═════ Record extracts

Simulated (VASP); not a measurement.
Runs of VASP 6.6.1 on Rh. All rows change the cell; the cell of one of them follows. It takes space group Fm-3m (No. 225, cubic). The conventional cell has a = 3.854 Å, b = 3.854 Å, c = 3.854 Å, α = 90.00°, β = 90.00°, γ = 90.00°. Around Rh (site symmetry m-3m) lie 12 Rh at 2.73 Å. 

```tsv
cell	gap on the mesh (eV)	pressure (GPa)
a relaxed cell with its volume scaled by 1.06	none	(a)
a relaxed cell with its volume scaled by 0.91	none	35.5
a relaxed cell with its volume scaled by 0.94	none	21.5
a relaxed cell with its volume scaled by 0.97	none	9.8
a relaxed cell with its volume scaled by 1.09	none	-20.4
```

══════════

Word for word, write out every record in the listing.

> _Expected answer_:
Simulated (VASP); not a measurement.
Runs of VASP 6.6.1 on Rh. All rows change the cell; the cell of one of them follows. It takes space group Fm-3m (No. 225, cubic). The conventional cell has a = 3.854 Å, b = 3.854 Å, c = 3.854 Å, α = 90.00°, β = 90.00°, γ = 90.00°. Around Rh (site symmetry m-3m) lie 12 Rh at 2.73 Å. 

```tsv
cell	gap on the mesh (eV)	pressure (GPa)
a relaxed cell with its volume scaled by 1.06	none	(a)
a relaxed cell with its volume scaled by 0.91	none	35.5
a relaxed cell with its volume scaled by 0.94	none	21.5
a relaxed cell with its volume scaled by 0.97	none	9.8
a relaxed cell with its volume scaled by 1.09	none	-20.4
```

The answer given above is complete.